→ **Listed records**
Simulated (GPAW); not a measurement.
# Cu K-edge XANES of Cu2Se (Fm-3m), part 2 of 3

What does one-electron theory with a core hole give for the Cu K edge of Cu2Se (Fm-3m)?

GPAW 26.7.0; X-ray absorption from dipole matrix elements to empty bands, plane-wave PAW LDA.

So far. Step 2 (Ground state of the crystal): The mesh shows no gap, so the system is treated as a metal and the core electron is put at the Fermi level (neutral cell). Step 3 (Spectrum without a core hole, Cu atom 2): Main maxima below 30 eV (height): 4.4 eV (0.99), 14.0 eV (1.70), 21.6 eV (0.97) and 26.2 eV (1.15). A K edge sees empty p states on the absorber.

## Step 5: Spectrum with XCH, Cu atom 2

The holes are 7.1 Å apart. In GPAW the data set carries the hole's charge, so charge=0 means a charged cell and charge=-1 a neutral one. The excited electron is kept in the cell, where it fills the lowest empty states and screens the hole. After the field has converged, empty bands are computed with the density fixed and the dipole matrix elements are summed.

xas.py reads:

→ **Work task**
The required output is the set of lines from the first line of the data through the line that contains "## Step 5: Spectrum with XCH, Cu atom 2", transcribed exactly.

→ **Written solution**
Simulated (GPAW); not a measurement.
# Cu K-edge XANES of Cu2Se (Fm-3m), part 2 of 3

What does one-electron theory with a core hole give for the Cu K edge of Cu2Se (Fm-3m)?

GPAW 26.7.0; X-ray absorption from dipole matrix elements to empty bands, plane-wave PAW LDA.

So far. Step 2 (Ground state of the crystal): The mesh shows no gap, so the system is treated as a metal and the core electron is put at the Fermi level (neutral cell). Step 3 (Spectrum without a core hole, Cu atom 2): Main maxima below 30 eV (height): 4.4 eV (0.99), 14.0 eV (1.70), 21.6 eV (0.97) and 26.2 eV (1.15). A K edge sees empty p states on the absorber.

## Step 5: Spectrum with XCH, Cu atom 2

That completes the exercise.